> **Dataset**:
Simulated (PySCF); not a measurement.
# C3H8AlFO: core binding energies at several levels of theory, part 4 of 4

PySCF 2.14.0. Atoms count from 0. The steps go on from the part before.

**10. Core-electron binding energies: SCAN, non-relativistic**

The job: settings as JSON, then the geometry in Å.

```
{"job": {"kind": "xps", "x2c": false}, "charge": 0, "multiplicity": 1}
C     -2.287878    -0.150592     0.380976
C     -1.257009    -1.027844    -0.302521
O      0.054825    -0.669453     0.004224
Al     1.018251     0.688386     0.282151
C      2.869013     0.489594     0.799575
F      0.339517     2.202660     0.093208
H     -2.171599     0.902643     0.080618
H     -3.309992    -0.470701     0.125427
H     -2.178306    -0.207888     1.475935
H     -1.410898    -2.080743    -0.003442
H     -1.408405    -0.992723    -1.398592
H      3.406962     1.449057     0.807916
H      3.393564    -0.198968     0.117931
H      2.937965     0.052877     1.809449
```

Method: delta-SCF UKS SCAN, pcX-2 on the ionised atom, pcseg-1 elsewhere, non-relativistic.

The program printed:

> **Exercise**:
Each line shown above must be repeated exactly.

> **Written reply**:
Simulated (PySCF); not a measurement.
# C3H8AlFO: core binding energies at several levels of theory, part 4 of 4

PySCF 2.14.0. Atoms count from 0. The steps go on from the part before.

**10. Core-electron binding energies: SCAN, non-relativistic**

The job: settings as JSON, then the geometry in Å.

```
{"job": {"kind": "xps", "x2c": false}, "charge": 0, "multiplicity": 1}
C     -2.287878    -0.150592     0.380976
C     -1.257009    -1.027844    -0.302521
O      0.054825    -0.669453     0.004224
Al     1.018251     0.688386     0.282151
C      2.869013     0.489594     0.799575
F      0.339517     2.202660     0.093208
H     -2.171599     0.902643     0.080618
H     -3.309992    -0.470701     0.125427
H     -2.178306    -0.207888     1.475935
H     -1.410898    -2.080743    -0.003442
H     -1.408405    -0.992723    -1.398592
H      3.406962     1.449057     0.807916
H      3.393564    -0.198968     0.117931
H      2.937965     0.052877     1.809449
```

Method: delta-SCF UKS SCAN, pcX-2 on the ionised atom, pcseg-1 elsewhere, non-relativistic.

The program printed:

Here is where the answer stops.